→ Record excerpts
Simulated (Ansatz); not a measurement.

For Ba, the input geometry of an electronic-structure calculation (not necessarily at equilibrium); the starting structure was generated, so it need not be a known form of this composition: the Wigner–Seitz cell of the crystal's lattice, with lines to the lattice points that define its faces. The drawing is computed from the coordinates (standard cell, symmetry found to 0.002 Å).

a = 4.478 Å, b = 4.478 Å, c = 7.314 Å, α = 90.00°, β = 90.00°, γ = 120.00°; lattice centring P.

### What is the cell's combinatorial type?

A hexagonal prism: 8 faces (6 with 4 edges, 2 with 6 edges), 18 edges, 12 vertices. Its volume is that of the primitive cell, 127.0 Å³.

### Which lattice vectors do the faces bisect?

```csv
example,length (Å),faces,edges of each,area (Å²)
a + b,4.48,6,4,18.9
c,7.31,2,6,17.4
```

→ Activity
Line by line, retype the whole listing exactly.

→ Reply
Simulated (Ansatz); not a measurement.

For Ba, the input geometry of an electronic-structure calculation (not necessarily at equilibrium); the starting structure was generated, so it need not be a known form of this composition: the Wigner–Seitz cell of the crystal's lattice, with lines to the lattice points that define its faces. The drawing is computed from the coordinates (standard cell, symmetry found to 0.002 Å).

a = 4.478 Å, b = 4.478 Å, c = 7.314 Å, α = 90.00°, β = 90.00°, γ = 120.00°; lattice centring P.

### What is the cell's combinatorial type?

A hexagonal prism: 8 faces (6 with 4 edges, 2 with 6 edges), 18 edges, 12 vertices. Its volume is that of the primitive cell, 127.0 Å³.

### Which lattice vectors do the faces bisect?

```csv
example,length (Å),faces,edges of each,area (Å²)
a + b,4.48,6,4,18.9
c,7.31,2,6,17.4
```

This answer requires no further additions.